WORK INSTRUCTION:
What you return must match the records exactly.

PROVIDED MATERIAL:
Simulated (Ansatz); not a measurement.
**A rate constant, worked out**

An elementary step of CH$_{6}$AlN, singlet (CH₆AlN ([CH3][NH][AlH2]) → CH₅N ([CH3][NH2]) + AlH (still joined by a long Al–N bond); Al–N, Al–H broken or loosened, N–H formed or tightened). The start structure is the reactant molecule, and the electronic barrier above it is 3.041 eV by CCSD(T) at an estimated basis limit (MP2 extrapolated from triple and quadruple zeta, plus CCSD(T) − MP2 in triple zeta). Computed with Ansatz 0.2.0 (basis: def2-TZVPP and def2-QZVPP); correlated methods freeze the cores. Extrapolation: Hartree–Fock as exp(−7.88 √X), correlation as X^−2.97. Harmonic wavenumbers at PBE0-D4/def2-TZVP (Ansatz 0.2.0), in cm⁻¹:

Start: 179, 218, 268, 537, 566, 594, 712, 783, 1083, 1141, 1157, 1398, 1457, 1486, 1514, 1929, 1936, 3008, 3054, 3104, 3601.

SOLUTION:
Simulated (Ansatz); not a measurement.
**A rate constant, worked out**

An elementary step of CH$_{6}$AlN, singlet (CH₆AlN ([CH3][NH][AlH2]) → CH₅N ([CH3][NH2]) + AlH (still joined by a long Al–N bond); Al–N, Al–H broken or loosened, N–H formed or tightened). The start structure is the reactant molecule, and the electronic barrier above it is 3.041 eV by CCSD(T) at an estimated basis limit (MP2 extrapolated from triple and quadruple zeta, plus CCSD(T) − MP2 in triple zeta). Computed with Ansatz 0.2.0 (basis: def2-TZVPP and def2-QZVPP); correlated methods freeze the cores. Extrapolation: Hartree–Fock as exp(−7.88 √X), correlation as X^−2.97. Harmonic wavenumbers at PBE0-D4/def2-TZVP (Ansatz 0.2.0), in cm⁻¹:

Start: 179, 218, 268, 537, 566, 594, 712, 783, 1083, 1141, 1157, 1398, 1457, 1486, 1514, 1929, 1936, 3008, 3054, 3104, 3601.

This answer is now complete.